ASSIGNMENT: An exact transcription of all the data is the expected reply.

ENTRIES SHOWN:
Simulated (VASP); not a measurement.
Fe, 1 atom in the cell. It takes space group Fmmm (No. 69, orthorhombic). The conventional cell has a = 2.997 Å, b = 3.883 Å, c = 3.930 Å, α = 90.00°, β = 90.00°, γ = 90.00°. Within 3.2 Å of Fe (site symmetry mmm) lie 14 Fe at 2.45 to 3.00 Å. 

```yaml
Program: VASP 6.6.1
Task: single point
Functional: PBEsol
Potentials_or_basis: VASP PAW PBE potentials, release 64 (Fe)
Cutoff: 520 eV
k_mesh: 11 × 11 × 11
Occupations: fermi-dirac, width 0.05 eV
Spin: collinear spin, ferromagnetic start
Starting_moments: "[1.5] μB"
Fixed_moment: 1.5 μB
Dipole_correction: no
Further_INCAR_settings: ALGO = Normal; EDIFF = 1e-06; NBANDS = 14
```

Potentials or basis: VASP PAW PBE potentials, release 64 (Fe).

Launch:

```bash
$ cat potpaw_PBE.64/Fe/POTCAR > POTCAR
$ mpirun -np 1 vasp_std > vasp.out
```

YOUR SOLUTION:
Simulated (VASP); not a measurement.
Fe, 1 atom in the cell. It takes space group Fmmm (No. 69, orthorhombic). The conventional cell has a = 2.997 Å, b = 3.883 Å, c = 3.930 Å, α = 90.00°, β = 90.00°, γ = 90.00°. Within 3.2 Å of Fe (site symmetry mmm) lie 14 Fe at 2.45 to 3.00 Å. 

```yaml
Program: VASP 6.6.1
Task: single point
Functional: PBEsol
Potentials_or_basis: VASP PAW PBE potentials, release 64 (Fe)
Cutoff: 520 eV
k_mesh: 11 × 11 × 11
Occupations: fermi-dirac, width 0.05 eV
Spin: collinear spin, ferromagnetic start
Starting_moments: "[1.5] μB"
Fixed_moment: 1.5 μB
Dipole_correction: no
Further_INCAR_settings: ALGO = Normal; EDIFF = 1e-06; NBANDS = 14
```

Potentials or basis: VASP PAW PBE potentials, release 64 (Fe).

Launch:

```bash
$ cat potpaw_PBE.64/Fe/POTCAR > POTCAR
$ mpirun -np 1 vasp_std > vasp.out
```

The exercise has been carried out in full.